## Work order
Return, unaltered, every line from the beginning of the material below up to and including the one with "-0.04 | 51.98 |".

## Information shown
--------------------------------

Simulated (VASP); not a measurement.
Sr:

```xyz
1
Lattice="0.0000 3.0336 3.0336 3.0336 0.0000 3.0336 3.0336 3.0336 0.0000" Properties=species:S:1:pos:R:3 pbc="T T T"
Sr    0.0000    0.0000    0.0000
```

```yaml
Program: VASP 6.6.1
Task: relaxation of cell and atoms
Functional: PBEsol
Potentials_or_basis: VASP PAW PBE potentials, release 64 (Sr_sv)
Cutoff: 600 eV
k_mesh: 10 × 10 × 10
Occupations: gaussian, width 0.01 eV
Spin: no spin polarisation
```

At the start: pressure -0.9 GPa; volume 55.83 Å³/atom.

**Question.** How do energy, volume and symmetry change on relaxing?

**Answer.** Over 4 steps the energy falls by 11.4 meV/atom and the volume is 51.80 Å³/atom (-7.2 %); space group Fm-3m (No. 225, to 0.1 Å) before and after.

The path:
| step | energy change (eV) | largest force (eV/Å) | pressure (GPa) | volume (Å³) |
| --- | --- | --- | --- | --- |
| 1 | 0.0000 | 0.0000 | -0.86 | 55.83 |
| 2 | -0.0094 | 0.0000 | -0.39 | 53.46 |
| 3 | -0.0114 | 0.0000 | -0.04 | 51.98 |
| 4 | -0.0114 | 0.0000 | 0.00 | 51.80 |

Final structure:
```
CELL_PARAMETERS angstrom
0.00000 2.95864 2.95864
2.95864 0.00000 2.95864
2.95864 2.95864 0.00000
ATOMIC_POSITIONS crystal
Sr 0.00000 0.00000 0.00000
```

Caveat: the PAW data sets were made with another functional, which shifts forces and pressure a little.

--------------------------------

## Response
Simulated (VASP); not a measurement.
Sr:

```xyz
1
Lattice="0.0000 3.0336 3.0336 3.0336 0.0000 3.0336 3.0336 3.0336 0.0000" Properties=species:S:1:pos:R:3 pbc="T T T"
Sr    0.0000    0.0000    0.0000
```

```yaml
Program: VASP 6.6.1
Task: relaxation of cell and atoms
Functional: PBEsol
Potentials_or_basis: VASP PAW PBE potentials, release 64 (Sr_sv)
Cutoff: 600 eV
k_mesh: 10 × 10 × 10
Occupations: gaussian, width 0.01 eV
Spin: no spin polarisation
```

At the start: pressure -0.9 GPa; volume 55.83 Å³/atom.

**Question.** How do energy, volume and symmetry change on relaxing?

**Answer.** Over 4 steps the energy falls by 11.4 meV/atom and the volume is 51.80 Å³/atom (-7.2 %); space group Fm-3m (No. 225, to 0.1 Å) before and after.

The path:
| step | energy change (eV) | largest force (eV/Å) | pressure (GPa) | volume (Å³) |
| --- | --- | --- | --- | --- |
| 1 | 0.0000 | 0.0000 | -0.86 | 55.83 |
| 2 | -0.0094 | 0.0000 | -0.39 | 53.46 |
| 3 | -0.0114 | 0.0000 | -0.04 | 51.98 |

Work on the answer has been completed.